> _Given entries_
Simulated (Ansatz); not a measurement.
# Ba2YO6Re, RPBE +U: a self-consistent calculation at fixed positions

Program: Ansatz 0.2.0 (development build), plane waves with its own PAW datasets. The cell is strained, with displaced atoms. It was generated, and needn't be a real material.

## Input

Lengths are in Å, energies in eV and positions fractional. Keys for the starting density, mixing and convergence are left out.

> _Assigned task_
What is needed is a word-for-word restatement of all the data.

> _Your response_
Simulated (Ansatz); not a measurement.
# Ba2YO6Re, RPBE +U: a self-consistent calculation at fixed positions

Program: Ansatz 0.2.0 (development build), plane waves with its own PAW datasets. The cell is strained, with displaced atoms. It was generated, and needn't be a real material.

## Input

Lengths are in Å, energies in eV and positions fractional. Keys for the starting density, mixing and convergence are left out.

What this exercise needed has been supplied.